* **WORK ITEM**
In the listing below, find the line with "Standard output (part)" and the line with "VASP stopped before". Repeat those two lines and all lines between them exactly.

* **ENTRIES SUPPLIED**
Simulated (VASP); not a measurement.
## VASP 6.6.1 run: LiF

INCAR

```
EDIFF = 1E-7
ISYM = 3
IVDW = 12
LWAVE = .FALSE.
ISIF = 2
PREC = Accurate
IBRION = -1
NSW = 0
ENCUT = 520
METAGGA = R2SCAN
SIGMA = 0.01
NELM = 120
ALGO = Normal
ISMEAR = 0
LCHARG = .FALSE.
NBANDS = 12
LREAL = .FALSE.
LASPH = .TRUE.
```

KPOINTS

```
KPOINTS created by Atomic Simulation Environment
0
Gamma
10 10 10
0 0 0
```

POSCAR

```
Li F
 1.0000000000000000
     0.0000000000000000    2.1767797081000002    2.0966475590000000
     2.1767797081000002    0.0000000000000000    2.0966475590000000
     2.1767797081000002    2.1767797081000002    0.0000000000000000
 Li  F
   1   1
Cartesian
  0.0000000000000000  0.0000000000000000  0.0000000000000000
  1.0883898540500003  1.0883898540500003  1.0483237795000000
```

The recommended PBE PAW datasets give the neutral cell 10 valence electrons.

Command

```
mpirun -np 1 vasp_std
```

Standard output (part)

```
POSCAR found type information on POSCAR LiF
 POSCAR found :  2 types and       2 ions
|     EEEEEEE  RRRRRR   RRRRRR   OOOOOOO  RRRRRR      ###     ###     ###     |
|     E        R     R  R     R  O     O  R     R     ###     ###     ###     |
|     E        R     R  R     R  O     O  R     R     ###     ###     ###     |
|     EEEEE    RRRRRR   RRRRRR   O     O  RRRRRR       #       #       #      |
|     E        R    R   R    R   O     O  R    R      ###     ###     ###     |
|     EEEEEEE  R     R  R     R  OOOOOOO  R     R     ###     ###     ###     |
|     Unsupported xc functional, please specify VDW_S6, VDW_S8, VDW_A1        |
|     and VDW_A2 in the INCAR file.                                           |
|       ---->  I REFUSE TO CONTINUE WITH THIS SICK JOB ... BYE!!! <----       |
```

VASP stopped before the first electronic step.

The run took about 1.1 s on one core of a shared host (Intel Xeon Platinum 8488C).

* **TASK SOLUTION**
Standard output (part)

```
POSCAR found type information on POSCAR LiF
 POSCAR found :  2 types and       2 ions
|     EEEEEEE  RRRRRR   RRRRRR   OOOOOOO  RRRRRR      ###     ###     ###     |
|     E        R     R  R     R  O     O  R     R     ###     ###     ###     |
|     E        R     R  R     R  O     O  R     R     ###     ###     ###     |
|     EEEEE    RRRRRR   RRRRRR   O     O  RRRRRR       #       #       #      |
|     E        R    R   R    R   O     O  R    R      ###     ###     ###     |
|     EEEEEEE  R     R  R     R  OOOOOOO  R     R     ###     ###     ###     |
|     Unsupported xc functional, please specify VDW_S6, VDW_S8, VDW_A1        |
|     and VDW_A2 in the INCAR file.                                           |
|       ---->  I REFUSE TO CONTINUE WITH THIS SICK JOB ... BYE!!! <----       |
```

VASP stopped before the first electronic step.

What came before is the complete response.